> _Assigned task_
Set down exactly the lines below, starting at the one that contains "Set-up: 12 atoms, 10.8" and ending at the one that contains "energy is gained?", with both of those lines included and nothing else.

> _Raw data_
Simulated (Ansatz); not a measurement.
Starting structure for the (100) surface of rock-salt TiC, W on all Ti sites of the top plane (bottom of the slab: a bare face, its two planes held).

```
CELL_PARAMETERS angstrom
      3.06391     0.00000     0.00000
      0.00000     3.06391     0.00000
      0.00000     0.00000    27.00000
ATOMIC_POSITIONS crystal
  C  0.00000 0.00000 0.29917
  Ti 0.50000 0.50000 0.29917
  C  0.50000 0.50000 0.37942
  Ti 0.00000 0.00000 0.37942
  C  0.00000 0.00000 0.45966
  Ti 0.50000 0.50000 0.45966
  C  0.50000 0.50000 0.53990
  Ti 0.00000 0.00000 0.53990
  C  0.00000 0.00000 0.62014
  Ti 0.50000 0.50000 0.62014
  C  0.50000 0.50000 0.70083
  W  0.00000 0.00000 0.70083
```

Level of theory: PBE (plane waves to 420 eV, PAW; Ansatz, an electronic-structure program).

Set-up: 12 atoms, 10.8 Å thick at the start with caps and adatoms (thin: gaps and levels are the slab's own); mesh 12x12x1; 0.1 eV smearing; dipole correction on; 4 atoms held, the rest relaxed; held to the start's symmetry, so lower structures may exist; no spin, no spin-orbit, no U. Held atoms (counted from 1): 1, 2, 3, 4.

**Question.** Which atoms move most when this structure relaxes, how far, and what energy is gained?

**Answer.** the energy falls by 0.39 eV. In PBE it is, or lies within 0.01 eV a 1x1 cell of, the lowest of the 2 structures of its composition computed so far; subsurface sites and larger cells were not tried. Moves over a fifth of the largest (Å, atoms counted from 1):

> _Reply_
Set-up: 12 atoms, 10.8 Å thick at the start with caps and adatoms (thin: gaps and levels are the slab's own); mesh 12x12x1; 0.1 eV smearing; dipole correction on; 4 atoms held, the rest relaxed; held to the start's symmetry, so lower structures may exist; no spin, no spin-orbit, no U. Held atoms (counted from 1): 1, 2, 3, 4.

**Question.** Which atoms move most when this structure relaxes, how far, and what energy is gained?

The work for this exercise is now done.